* * * * * * * * *
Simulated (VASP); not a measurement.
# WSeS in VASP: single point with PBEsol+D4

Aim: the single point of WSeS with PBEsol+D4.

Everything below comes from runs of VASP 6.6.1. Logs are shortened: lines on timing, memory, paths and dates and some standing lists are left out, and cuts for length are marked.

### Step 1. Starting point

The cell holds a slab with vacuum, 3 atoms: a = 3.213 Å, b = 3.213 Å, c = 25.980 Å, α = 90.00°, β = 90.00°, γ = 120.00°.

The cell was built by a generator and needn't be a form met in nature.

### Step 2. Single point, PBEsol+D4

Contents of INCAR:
* * * * * * * * *

▶ _Required action_
Repeat the whole listing above without any change.

▶ _Reply_
Simulated (VASP); not a measurement.
# WSeS in VASP: single point with PBEsol+D4

Aim: the single point of WSeS with PBEsol+D4.

Everything below comes from runs of VASP 6.6.1. Logs are shortened: lines on timing, memory, paths and dates and some standing lists are left out, and cuts for length are marked.

### Step 1. Starting point

The cell holds a slab with vacuum, 3 atoms: a = 3.213 Å, b = 3.213 Å, c = 25.980 Å, α = 90.00°, β = 90.00°, γ = 120.00°.

The cell was built by a generator and needn't be a form met in nature.

### Step 2. Single point, PBEsol+D4

Contents of INCAR:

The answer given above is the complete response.